─── INFORMATION SUPPLIED ───

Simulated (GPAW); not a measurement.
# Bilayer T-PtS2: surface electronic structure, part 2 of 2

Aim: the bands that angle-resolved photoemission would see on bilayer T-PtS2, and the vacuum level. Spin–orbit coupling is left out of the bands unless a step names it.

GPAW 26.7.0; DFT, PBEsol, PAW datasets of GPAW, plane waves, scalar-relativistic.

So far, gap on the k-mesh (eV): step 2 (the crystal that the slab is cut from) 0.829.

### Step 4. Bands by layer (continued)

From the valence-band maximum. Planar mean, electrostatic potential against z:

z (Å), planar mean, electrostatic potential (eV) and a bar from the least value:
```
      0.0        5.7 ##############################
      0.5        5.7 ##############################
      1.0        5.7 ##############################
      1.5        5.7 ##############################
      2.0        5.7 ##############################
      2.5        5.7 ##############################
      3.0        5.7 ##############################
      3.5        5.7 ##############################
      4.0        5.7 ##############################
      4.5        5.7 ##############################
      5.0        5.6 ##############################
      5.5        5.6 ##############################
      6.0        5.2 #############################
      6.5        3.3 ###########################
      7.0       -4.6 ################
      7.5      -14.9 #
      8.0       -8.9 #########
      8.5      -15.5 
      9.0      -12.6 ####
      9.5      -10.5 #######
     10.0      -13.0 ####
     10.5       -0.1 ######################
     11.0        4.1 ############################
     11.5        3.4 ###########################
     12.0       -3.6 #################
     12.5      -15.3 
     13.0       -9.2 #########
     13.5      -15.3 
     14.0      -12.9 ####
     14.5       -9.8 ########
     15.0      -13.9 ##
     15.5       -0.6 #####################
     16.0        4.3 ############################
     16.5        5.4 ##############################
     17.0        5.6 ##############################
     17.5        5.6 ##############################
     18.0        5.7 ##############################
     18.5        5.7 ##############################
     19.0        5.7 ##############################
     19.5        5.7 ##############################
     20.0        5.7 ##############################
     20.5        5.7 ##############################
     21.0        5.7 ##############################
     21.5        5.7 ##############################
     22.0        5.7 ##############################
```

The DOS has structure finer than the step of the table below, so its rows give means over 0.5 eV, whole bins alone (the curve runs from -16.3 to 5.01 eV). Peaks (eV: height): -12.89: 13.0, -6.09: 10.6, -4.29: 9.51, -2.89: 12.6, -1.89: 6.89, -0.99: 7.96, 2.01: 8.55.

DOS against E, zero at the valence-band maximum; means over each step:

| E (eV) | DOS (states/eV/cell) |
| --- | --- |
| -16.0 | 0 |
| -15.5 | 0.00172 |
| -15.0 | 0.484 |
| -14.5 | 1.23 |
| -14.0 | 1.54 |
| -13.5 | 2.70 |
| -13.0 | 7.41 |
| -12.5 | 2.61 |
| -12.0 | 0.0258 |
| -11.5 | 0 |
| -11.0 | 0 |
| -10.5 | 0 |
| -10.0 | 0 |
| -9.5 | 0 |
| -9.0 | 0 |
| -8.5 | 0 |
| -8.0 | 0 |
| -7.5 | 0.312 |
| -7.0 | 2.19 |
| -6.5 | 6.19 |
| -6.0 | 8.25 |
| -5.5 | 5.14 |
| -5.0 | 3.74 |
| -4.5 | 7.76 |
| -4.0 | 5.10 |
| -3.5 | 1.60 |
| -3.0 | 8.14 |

───

> **ACTION ITEM**
Look above for the line with "-7.5 | 0.312 |"; retype exactly that line, every line after it up to the line with "-3.5 | 1.60 |", and that line too, nothing else.

> **TASK ANSWER**
| -7.5 | 0.312 |
| -7.0 | 2.19 |
| -6.5 | 6.19 |
| -6.0 | 8.25 |
| -5.5 | 5.14 |
| -5.0 | 3.74 |
| -4.5 | 7.76 |
| -4.0 | 5.10 |
| -3.5 | 1.60 |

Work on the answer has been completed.